───── Listed records

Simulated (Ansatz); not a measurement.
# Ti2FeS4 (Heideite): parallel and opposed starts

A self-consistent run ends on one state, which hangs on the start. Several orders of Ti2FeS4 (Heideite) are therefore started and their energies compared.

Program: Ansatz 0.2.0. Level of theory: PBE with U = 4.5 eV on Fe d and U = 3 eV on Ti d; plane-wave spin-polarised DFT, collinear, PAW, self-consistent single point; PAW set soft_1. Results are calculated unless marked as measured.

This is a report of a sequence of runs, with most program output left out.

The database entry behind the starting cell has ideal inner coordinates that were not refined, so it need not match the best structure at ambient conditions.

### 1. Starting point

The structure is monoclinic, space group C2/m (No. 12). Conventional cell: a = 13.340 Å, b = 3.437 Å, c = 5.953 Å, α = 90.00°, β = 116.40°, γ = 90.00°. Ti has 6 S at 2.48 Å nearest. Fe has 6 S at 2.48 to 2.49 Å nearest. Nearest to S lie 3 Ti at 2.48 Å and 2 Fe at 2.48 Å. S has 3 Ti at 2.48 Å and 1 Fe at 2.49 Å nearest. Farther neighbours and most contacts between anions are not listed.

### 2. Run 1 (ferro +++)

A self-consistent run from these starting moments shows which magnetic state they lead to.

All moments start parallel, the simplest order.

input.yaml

──────────

Extract exactly the leading lines of the data, stopping at and including the line with "### 2. Run 1 (ferro +++)".

Simulated (Ansatz); not a measurement.
# Ti2FeS4 (Heideite): parallel and opposed starts

A self-consistent run ends on one state, which hangs on the start. Several orders of Ti2FeS4 (Heideite) are therefore started and their energies compared.

Program: Ansatz 0.2.0. Level of theory: PBE with U = 4.5 eV on Fe d and U = 3 eV on Ti d; plane-wave spin-polarised DFT, collinear, PAW, self-consistent single point; PAW set soft_1. Results are calculated unless marked as measured.

This is a report of a sequence of runs, with most program output left out.

The database entry behind the starting cell has ideal inner coordinates that were not refined, so it need not match the best structure at ambient conditions.

### 1. Starting point

The structure is monoclinic, space group C2/m (No. 12). Conventional cell: a = 13.340 Å, b = 3.437 Å, c = 5.953 Å, α = 90.00°, β = 116.40°, γ = 90.00°. Ti has 6 S at 2.48 Å nearest. Fe has 6 S at 2.48 to 2.49 Å nearest. Nearest to S lie 3 Ti at 2.48 Å and 2 Fe at 2.48 Å. S has 3 Ti at 2.48 Å and 1 Fe at 2.49 Å nearest. Farther neighbours and most contacts between anions are not listed.

### 2. Run 1 (ferro +++)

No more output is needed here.